Every line from the start of the records below to the line containing "The first run" should be retyped exactly, that line included, and no others.

─── RAW DATA ───
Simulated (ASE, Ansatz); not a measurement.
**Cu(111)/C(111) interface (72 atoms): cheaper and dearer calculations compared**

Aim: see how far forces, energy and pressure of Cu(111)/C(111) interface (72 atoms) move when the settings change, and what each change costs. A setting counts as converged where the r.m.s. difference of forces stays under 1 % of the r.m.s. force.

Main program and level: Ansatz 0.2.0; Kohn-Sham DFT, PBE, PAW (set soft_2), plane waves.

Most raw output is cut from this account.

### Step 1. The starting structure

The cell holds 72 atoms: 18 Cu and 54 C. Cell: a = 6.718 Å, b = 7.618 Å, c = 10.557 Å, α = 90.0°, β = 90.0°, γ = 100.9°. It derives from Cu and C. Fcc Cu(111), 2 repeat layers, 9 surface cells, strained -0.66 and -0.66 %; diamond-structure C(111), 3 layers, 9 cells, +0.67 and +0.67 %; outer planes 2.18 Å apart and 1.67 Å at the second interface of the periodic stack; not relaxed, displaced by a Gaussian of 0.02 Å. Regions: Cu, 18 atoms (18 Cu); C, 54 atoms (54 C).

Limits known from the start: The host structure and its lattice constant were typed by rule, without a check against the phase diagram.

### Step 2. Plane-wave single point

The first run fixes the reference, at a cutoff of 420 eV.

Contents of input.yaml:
───

▶ EXERCISE RESPONSE
Simulated (ASE, Ansatz); not a measurement.
**Cu(111)/C(111) interface (72 atoms): cheaper and dearer calculations compared**

Aim: see how far forces, energy and pressure of Cu(111)/C(111) interface (72 atoms) move when the settings change, and what each change costs. A setting counts as converged where the r.m.s. difference of forces stays under 1 % of the r.m.s. force.

Main program and level: Ansatz 0.2.0; Kohn-Sham DFT, PBE, PAW (set soft_2), plane waves.

Most raw output is cut from this account.

### Step 1. The starting structure

The cell holds 72 atoms: 18 Cu and 54 C. Cell: a = 6.718 Å, b = 7.618 Å, c = 10.557 Å, α = 90.0°, β = 90.0°, γ = 100.9°. It derives from Cu and C. Fcc Cu(111), 2 repeat layers, 9 surface cells, strained -0.66 and -0.66 %; diamond-structure C(111), 3 layers, 9 cells, +0.67 and +0.67 %; outer planes 2.18 Å apart and 1.67 Å at the second interface of the periodic stack; not relaxed, displaced by a Gaussian of 0.02 Å. Regions: Cu, 18 atoms (18 Cu); C, 54 atoms (54 C).

Limits known from the start: The host structure and its lattice constant were typed by rule, without a check against the phase diagram.

### Step 2. Plane-wave single point

The first run fixes the reference, at a cutoff of 420 eV.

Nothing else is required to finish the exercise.